[Work task] Once the line containing "Program: Ansatz 0.2.0" has been written out, stop; until then, restate each line of the entries below word for word from the first.

[Data listing]
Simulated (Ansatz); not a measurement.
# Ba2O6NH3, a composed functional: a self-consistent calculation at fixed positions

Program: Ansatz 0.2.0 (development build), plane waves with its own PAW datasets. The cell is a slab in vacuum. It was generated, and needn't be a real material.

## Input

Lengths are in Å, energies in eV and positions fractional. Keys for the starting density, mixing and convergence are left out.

[Exercise solution]
Simulated (Ansatz); not a measurement.
# Ba2O6NH3, a composed functional: a self-consistent calculation at fixed positions

Program: Ansatz 0.2.0 (development build), plane waves with its own PAW datasets. The cell is a slab in vacuum. It was generated, and needn't be a real material.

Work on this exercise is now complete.